[[ Dataset extract, beginning ]]

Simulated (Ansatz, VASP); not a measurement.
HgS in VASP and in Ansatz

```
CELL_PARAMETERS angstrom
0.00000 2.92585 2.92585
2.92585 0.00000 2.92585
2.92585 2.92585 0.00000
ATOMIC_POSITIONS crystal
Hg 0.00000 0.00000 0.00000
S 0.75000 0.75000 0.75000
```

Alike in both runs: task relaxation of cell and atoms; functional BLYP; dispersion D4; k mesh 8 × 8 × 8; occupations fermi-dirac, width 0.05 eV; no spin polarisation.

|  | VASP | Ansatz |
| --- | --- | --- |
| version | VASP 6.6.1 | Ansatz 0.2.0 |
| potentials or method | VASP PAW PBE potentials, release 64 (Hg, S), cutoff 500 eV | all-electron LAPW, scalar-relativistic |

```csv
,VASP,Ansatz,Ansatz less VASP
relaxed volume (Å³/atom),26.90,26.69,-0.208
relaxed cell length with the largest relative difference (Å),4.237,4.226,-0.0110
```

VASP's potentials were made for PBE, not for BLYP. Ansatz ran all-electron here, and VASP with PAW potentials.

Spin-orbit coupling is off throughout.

[[ Dataset extract, end ]]

Retype every record above exactly.

Simulated (Ansatz, VASP); not a measurement.
HgS in VASP and in Ansatz

```
CELL_PARAMETERS angstrom
0.00000 2.92585 2.92585
2.92585 0.00000 2.92585
2.92585 2.92585 0.00000
ATOMIC_POSITIONS crystal
Hg 0.00000 0.00000 0.00000
S 0.75000 0.75000 0.75000
```

Alike in both runs: task relaxation of cell and atoms; functional BLYP; dispersion D4; k mesh 8 × 8 × 8; occupations fermi-dirac, width 0.05 eV; no spin polarisation.

|  | VASP | Ansatz |
| --- | --- | --- |
| version | VASP 6.6.1 | Ansatz 0.2.0 |
| potentials or method | VASP PAW PBE potentials, release 64 (Hg, S), cutoff 500 eV | all-electron LAPW, scalar-relativistic |

```csv
,VASP,Ansatz,Ansatz less VASP
relaxed volume (Å³/atom),26.90,26.69,-0.208
relaxed cell length with the largest relative difference (Å),4.237,4.226,-0.0110
```

VASP's potentials were made for PBE, not for BLYP. Ansatz ran all-electron here, and VASP with PAW potentials.

Spin-orbit coupling is off throughout.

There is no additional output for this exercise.